Given information
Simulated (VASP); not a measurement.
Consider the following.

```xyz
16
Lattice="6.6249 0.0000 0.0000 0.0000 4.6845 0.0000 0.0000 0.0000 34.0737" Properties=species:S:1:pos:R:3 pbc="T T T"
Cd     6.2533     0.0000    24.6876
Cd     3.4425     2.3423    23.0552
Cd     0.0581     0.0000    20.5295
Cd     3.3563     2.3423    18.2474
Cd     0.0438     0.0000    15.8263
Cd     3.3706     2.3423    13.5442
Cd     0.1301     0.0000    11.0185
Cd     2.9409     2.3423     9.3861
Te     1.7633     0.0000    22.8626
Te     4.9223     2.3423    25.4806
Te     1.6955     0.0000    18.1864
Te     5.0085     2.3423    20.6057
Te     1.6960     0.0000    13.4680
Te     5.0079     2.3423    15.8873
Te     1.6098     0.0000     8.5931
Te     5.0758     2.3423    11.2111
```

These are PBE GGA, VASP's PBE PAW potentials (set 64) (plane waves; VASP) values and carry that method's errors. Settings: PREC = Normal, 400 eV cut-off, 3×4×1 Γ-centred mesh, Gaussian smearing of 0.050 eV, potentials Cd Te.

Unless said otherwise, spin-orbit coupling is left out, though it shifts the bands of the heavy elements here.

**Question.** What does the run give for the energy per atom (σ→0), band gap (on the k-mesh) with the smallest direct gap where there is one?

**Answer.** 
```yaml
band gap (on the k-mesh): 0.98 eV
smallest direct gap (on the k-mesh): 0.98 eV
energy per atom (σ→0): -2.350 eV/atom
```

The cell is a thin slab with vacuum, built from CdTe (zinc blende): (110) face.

Required action
Give back the data above word for word.

Solution
Simulated (VASP); not a measurement.
Consider the following.

```xyz
16
Lattice="6.6249 0.0000 0.0000 0.0000 4.6845 0.0000 0.0000 0.0000 34.0737" Properties=species:S:1:pos:R:3 pbc="T T T"
Cd     6.2533     0.0000    24.6876
Cd     3.4425     2.3423    23.0552
Cd     0.0581     0.0000    20.5295
Cd     3.3563     2.3423    18.2474
Cd     0.0438     0.0000    15.8263
Cd     3.3706     2.3423    13.5442
Cd     0.1301     0.0000    11.0185
Cd     2.9409     2.3423     9.3861
Te     1.7633     0.0000    22.8626
Te     4.9223     2.3423    25.4806
Te     1.6955     0.0000    18.1864
Te     5.0085     2.3423    20.6057
Te     1.6960     0.0000    13.4680
Te     5.0079     2.3423    15.8873
Te     1.6098     0.0000     8.5931
Te     5.0758     2.3423    11.2111
```

These are PBE GGA, VASP's PBE PAW potentials (set 64) (plane waves; VASP) values and carry that method's errors. Settings: PREC = Normal, 400 eV cut-off, 3×4×1 Γ-centred mesh, Gaussian smearing of 0.050 eV, potentials Cd Te.

Unless said otherwise, spin-orbit coupling is left out, though it shifts the bands of the heavy elements here.

**Question.** What does the run give for the energy per atom (σ→0), band gap (on the k-mesh) with the smallest direct gap where there is one?

**Answer.** 
```yaml
band gap (on the k-mesh): 0.98 eV
smallest direct gap (on the k-mesh): 0.98 eV
energy per atom (σ→0): -2.350 eV/atom
```

The cell is a thin slab with vacuum, built from CdTe (zinc blende): (110) face.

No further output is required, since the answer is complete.